[Data excerpts]
**********
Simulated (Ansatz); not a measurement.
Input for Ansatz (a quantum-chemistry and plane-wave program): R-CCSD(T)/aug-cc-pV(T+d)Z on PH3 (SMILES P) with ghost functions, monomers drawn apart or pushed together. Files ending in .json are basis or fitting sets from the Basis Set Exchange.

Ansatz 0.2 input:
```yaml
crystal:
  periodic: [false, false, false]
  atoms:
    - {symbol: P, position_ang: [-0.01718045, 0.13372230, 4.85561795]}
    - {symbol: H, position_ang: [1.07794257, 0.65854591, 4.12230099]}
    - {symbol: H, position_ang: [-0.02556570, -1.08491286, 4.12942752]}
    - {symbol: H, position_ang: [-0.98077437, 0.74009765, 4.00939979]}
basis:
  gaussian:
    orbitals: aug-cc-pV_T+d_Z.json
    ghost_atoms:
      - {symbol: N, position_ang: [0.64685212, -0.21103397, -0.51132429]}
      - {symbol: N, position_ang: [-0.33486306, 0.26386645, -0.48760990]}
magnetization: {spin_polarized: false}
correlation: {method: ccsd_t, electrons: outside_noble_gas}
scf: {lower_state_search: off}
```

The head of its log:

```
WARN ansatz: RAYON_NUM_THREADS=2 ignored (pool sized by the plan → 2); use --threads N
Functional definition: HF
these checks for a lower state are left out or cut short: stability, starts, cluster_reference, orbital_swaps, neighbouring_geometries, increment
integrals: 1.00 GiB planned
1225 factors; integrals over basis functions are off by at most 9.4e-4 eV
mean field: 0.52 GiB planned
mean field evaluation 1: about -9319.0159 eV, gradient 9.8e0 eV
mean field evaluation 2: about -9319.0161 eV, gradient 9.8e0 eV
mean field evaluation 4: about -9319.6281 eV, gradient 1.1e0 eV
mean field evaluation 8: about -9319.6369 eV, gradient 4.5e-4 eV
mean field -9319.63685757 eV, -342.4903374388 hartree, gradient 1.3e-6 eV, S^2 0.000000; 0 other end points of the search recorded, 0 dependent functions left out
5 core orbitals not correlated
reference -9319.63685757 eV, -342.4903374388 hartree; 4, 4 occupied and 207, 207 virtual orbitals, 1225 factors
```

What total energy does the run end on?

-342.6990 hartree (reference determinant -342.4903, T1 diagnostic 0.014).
**********

[Required action] What you retype should run from the first line of the entries above through the line containing "What total energy does the run end on?", exactly and in full.

[Problem solution]
Simulated (Ansatz); not a measurement.
Input for Ansatz (a quantum-chemistry and plane-wave program): R-CCSD(T)/aug-cc-pV(T+d)Z on PH3 (SMILES P) with ghost functions, monomers drawn apart or pushed together. Files ending in .json are basis or fitting sets from the Basis Set Exchange.

Ansatz 0.2 input:
```yaml
crystal:
  periodic: [false, false, false]
  atoms:
    - {symbol: P, position_ang: [-0.01718045, 0.13372230, 4.85561795]}
    - {symbol: H, position_ang: [1.07794257, 0.65854591, 4.12230099]}
    - {symbol: H, position_ang: [-0.02556570, -1.08491286, 4.12942752]}
    - {symbol: H, position_ang: [-0.98077437, 0.74009765, 4.00939979]}
basis:
  gaussian:
    orbitals: aug-cc-pV_T+d_Z.json
    ghost_atoms:
      - {symbol: N, position_ang: [0.64685212, -0.21103397, -0.51132429]}
      - {symbol: N, position_ang: [-0.33486306, 0.26386645, -0.48760990]}
magnetization: {spin_polarized: false}
correlation: {method: ccsd_t, electrons: outside_noble_gas}
scf: {lower_state_search: off}
```

The head of its log:

```
WARN ansatz: RAYON_NUM_THREADS=2 ignored (pool sized by the plan → 2); use --threads N
Functional definition: HF
these checks for a lower state are left out or cut short: stability, starts, cluster_reference, orbital_swaps, neighbouring_geometries, increment
integrals: 1.00 GiB planned
1225 factors; integrals over basis functions are off by at most 9.4e-4 eV
mean field: 0.52 GiB planned
mean field evaluation 1: about -9319.0159 eV, gradient 9.8e0 eV
mean field evaluation 2: about -9319.0161 eV, gradient 9.8e0 eV
mean field evaluation 4: about -9319.6281 eV, gradient 1.1e0 eV
mean field evaluation 8: about -9319.6369 eV, gradient 4.5e-4 eV
mean field -9319.63685757 eV, -342.4903374388 hartree, gradient 1.3e-6 eV, S^2 0.000000; 0 other end points of the search recorded, 0 dependent functions left out
5 core orbitals not correlated
reference -9319.63685757 eV, -342.4903374388 hartree; 4, 4 occupied and 207, 207 virtual orbitals, 1225 factors
```

What total energy does the run end on?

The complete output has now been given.